### ACTION ITEM
Your answer should be the entries, repeated exactly.

### DATASET RECORDS
========
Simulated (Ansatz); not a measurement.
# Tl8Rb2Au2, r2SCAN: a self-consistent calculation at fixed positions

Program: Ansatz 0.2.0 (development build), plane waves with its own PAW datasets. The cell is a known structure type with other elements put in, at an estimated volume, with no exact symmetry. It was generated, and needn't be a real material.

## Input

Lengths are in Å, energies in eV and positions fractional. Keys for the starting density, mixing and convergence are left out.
========

### TASK RESULT
Simulated (Ansatz); not a measurement.
# Tl8Rb2Au2, r2SCAN: a self-consistent calculation at fixed positions

Program: Ansatz 0.2.0 (development build), plane waves with its own PAW datasets. The cell is a known structure type with other elements put in, at an estimated volume, with no exact symmetry. It was generated, and needn't be a real material.

## Input

Lengths are in Å, energies in eV and positions fractional. Keys for the starting density, mixing and convergence are left out.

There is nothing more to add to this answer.